● **Required action**
Send back every record word for word, with nothing missing.

BEGIN

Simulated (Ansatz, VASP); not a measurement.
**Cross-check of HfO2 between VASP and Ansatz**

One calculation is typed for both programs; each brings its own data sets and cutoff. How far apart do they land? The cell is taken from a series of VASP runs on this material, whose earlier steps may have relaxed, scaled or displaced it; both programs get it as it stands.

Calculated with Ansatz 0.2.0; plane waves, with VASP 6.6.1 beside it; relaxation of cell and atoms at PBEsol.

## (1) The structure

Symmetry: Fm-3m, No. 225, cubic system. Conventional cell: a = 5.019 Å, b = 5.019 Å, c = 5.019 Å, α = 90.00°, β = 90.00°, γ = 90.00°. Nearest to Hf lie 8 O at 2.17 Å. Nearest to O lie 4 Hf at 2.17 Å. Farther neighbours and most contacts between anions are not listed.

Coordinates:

END

● **Response box**
Simulated (Ansatz, VASP); not a measurement.
**Cross-check of HfO2 between VASP and Ansatz**

One calculation is typed for both programs; each brings its own data sets and cutoff. How far apart do they land? The cell is taken from a series of VASP runs on this material, whose earlier steps may have relaxed, scaled or displaced it; both programs get it as it stands.

Calculated with Ansatz 0.2.0; plane waves, with VASP 6.6.1 beside it; relaxation of cell and atoms at PBEsol.

## (1) The structure

Symmetry: Fm-3m, No. 225, cubic system. Conventional cell: a = 5.019 Å, b = 5.019 Å, c = 5.019 Å, α = 90.00°, β = 90.00°, γ = 90.00°. Nearest to Hf lie 8 O at 2.17 Å. Nearest to O lie 4 Hf at 2.17 Å. Farther neighbours and most contacts between anions are not listed.

Coordinates:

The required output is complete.